Action item: Set down each line of the listing below exactly as it is written.

━━ Given records ━━

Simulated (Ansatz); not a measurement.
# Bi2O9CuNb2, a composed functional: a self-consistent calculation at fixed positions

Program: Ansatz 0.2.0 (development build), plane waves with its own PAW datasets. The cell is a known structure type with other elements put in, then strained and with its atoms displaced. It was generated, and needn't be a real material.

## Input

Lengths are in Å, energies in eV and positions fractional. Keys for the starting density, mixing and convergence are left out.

━━━

Written answer:
Simulated (Ansatz); not a measurement.
# Bi2O9CuNb2, a composed functional: a self-consistent calculation at fixed positions

Program: Ansatz 0.2.0 (development build), plane waves with its own PAW datasets. The cell is a known structure type with other elements put in, then strained and with its atoms displaced. It was generated, and needn't be a real material.

## Input

Lengths are in Å, energies in eV and positions fractional. Keys for the starting density, mixing and convergence are left out.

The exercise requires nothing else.